Action item —
Give back an exact copy of the lines from the start of the material through the line bearing "Problem. Take V0". Include both ends and nothing else.

Stored data —
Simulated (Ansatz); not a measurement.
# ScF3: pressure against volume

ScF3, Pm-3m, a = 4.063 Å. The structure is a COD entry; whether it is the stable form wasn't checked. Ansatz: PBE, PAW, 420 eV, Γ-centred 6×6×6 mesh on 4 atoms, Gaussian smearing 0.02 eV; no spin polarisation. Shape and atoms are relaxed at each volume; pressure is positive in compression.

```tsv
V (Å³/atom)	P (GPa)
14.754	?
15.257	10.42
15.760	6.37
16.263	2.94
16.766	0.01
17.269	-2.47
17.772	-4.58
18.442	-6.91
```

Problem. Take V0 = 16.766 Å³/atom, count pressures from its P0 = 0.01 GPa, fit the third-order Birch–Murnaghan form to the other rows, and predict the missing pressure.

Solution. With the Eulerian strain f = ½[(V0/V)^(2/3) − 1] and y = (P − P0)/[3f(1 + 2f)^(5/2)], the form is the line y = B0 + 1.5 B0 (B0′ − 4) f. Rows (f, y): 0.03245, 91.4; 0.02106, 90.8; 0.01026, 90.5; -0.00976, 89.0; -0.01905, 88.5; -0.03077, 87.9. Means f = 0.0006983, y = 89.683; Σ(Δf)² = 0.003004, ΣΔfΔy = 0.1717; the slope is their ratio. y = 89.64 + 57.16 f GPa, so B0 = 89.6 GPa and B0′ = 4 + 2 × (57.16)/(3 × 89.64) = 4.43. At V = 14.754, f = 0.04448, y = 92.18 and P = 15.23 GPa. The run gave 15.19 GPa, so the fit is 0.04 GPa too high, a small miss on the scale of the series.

Response box —
Simulated (Ansatz); not a measurement.
# ScF3: pressure against volume

ScF3, Pm-3m, a = 4.063 Å. The structure is a COD entry; whether it is the stable form wasn't checked. Ansatz: PBE, PAW, 420 eV, Γ-centred 6×6×6 mesh on 4 atoms, Gaussian smearing 0.02 eV; no spin polarisation. Shape and atoms are relaxed at each volume; pressure is positive in compression.

```tsv
V (Å³/atom)	P (GPa)
14.754	?
15.257	10.42
15.760	6.37
16.263	2.94
16.766	0.01
17.269	-2.47
17.772	-4.58
18.442	-6.91
```

Problem. Take V0 = 16.766 Å³/atom, count pressures from its P0 = 0.01 GPa, fit the third-order Birch–Murnaghan form to the other rows, and predict the missing pressure.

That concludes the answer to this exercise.